Work order
Every entry below, first to last, should be restated word for word.

____ Material supplied

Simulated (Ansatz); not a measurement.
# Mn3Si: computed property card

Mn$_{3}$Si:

________

Exercise solution
Simulated (Ansatz); not a measurement.
# Mn3Si: computed property card

Mn$_{3}$Si:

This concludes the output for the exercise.